━━━━━━

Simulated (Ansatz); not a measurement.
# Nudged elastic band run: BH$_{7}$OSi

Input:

━━━━━━

• [Assignment] Reproduce the entries exactly. Every word has to stay the same.

• [Task output]
Simulated (Ansatz); not a measurement.
# Nudged elastic band run: BH$_{7}$OSi

Input:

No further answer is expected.